▶ [DATASET ENTRIES]:
——————————

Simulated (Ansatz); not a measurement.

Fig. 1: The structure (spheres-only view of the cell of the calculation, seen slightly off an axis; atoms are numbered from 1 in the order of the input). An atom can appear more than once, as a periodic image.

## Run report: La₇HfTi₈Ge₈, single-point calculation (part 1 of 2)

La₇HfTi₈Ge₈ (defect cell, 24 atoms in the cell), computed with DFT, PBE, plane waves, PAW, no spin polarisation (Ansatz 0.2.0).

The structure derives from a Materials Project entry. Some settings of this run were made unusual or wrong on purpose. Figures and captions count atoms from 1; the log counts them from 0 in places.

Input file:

——————————

▶ [WORK TASK]:
Every line from the start of the listing through the line with "Fig. 1: The" should be reproduced exactly, and no other line.

▶ [TASK RESULT]:
Simulated (Ansatz); not a measurement.

Fig. 1: The structure (spheres-only view of the cell of the calculation, seen slightly off an axis; atoms are numbered from 1 in the order of the input). An atom can appear more than once, as a periodic image.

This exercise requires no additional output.